◆ Task item: An exact copy of every record is required.

____________

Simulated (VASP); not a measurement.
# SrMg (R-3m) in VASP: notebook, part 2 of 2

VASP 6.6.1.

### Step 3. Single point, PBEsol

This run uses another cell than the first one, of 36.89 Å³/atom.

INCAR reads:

____________

◆ Worked solution:
Simulated (VASP); not a measurement.
# SrMg (R-3m) in VASP: notebook, part 2 of 2

VASP 6.6.1.

### Step 3. Single point, PBEsol

This run uses another cell than the first one, of 36.89 Å³/atom.

INCAR reads:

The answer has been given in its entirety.